Work request
Go through the entries below and write each one out exactly.

=== Section Start ===

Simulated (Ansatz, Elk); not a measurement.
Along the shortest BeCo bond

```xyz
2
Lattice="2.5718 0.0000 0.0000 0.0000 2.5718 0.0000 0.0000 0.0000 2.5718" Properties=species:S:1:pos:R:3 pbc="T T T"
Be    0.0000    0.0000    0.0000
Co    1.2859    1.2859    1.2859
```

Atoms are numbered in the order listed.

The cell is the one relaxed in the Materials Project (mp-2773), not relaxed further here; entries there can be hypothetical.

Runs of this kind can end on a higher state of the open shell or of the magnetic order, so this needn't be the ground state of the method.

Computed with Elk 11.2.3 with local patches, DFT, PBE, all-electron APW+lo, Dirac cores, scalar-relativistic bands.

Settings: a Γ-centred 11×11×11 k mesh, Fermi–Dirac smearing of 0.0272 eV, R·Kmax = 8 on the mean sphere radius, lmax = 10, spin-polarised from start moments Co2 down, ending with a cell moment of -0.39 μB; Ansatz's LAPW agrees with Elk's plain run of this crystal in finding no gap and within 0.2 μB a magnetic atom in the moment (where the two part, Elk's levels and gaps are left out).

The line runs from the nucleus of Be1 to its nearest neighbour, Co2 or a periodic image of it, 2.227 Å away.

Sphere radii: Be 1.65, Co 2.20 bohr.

=== Section End ===

Worked solution
Simulated (Ansatz, Elk); not a measurement.
Along the shortest BeCo bond

```xyz
2
Lattice="2.5718 0.0000 0.0000 0.0000 2.5718 0.0000 0.0000 0.0000 2.5718" Properties=species:S:1:pos:R:3 pbc="T T T"
Be    0.0000    0.0000    0.0000
Co    1.2859    1.2859    1.2859
```

Atoms are numbered in the order listed.

The cell is the one relaxed in the Materials Project (mp-2773), not relaxed further here; entries there can be hypothetical.

Runs of this kind can end on a higher state of the open shell or of the magnetic order, so this needn't be the ground state of the method.

Computed with Elk 11.2.3 with local patches, DFT, PBE, all-electron APW+lo, Dirac cores, scalar-relativistic bands.

Settings: a Γ-centred 11×11×11 k mesh, Fermi–Dirac smearing of 0.0272 eV, R·Kmax = 8 on the mean sphere radius, lmax = 10, spin-polarised from start moments Co2 down, ending with a cell moment of -0.39 μB; Ansatz's LAPW agrees with Elk's plain run of this crystal in finding no gap and within 0.2 μB a magnetic atom in the moment (where the two part, Elk's levels and gaps are left out).

The line runs from the nucleus of Be1 to its nearest neighbour, Co2 or a periodic image of it, 2.227 Å away.

Sphere radii: Be 1.65, Co 2.20 bohr.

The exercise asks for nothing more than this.